For every record here, output an exact copy.

-- Opening Marker --
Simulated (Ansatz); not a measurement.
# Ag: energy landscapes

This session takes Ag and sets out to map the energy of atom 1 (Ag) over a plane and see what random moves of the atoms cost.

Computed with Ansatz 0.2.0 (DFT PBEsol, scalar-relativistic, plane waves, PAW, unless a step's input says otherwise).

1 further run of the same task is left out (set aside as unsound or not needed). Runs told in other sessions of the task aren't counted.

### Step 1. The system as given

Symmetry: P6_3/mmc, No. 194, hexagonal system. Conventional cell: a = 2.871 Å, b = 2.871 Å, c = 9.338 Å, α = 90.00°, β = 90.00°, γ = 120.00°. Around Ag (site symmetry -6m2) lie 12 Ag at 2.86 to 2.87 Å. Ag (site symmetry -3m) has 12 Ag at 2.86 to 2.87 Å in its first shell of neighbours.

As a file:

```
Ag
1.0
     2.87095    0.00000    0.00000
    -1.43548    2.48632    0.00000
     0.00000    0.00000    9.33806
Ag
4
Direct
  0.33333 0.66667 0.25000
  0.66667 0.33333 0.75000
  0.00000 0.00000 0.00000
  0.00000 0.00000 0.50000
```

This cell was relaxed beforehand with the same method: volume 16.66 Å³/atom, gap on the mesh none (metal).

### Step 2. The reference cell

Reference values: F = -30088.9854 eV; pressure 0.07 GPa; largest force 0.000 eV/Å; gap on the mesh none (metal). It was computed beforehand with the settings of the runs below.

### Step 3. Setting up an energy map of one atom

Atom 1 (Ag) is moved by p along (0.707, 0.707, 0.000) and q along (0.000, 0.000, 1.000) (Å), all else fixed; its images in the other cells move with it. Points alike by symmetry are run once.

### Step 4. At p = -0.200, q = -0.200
-- Closing Marker --

Answer space =>
Simulated (Ansatz); not a measurement.
# Ag: energy landscapes

This session takes Ag and sets out to map the energy of atom 1 (Ag) over a plane and see what random moves of the atoms cost.

Computed with Ansatz 0.2.0 (DFT PBEsol, scalar-relativistic, plane waves, PAW, unless a step's input says otherwise).

1 further run of the same task is left out (set aside as unsound or not needed). Runs told in other sessions of the task aren't counted.

### Step 1. The system as given

Symmetry: P6_3/mmc, No. 194, hexagonal system. Conventional cell: a = 2.871 Å, b = 2.871 Å, c = 9.338 Å, α = 90.00°, β = 90.00°, γ = 120.00°. Around Ag (site symmetry -6m2) lie 12 Ag at 2.86 to 2.87 Å. Ag (site symmetry -3m) has 12 Ag at 2.86 to 2.87 Å in its first shell of neighbours.

As a file:

```
Ag
1.0
     2.87095    0.00000    0.00000
    -1.43548    2.48632    0.00000
     0.00000    0.00000    9.33806
Ag
4
Direct
  0.33333 0.66667 0.25000
  0.66667 0.33333 0.75000
  0.00000 0.00000 0.00000
  0.00000 0.00000 0.50000
```

This cell was relaxed beforehand with the same method: volume 16.66 Å³/atom, gap on the mesh none (metal).

### Step 2. The reference cell

Reference values: F = -30088.9854 eV; pressure 0.07 GPa; largest force 0.000 eV/Å; gap on the mesh none (metal). It was computed beforehand with the settings of the runs below.

### Step 3. Setting up an energy map of one atom

Atom 1 (Ag) is moved by p along (0.707, 0.707, 0.000) and q along (0.000, 0.000, 1.000) (Å), all else fixed; its images in the other cells move with it. Points alike by symmetry are run once.

### Step 4. At p = -0.200, q = -0.200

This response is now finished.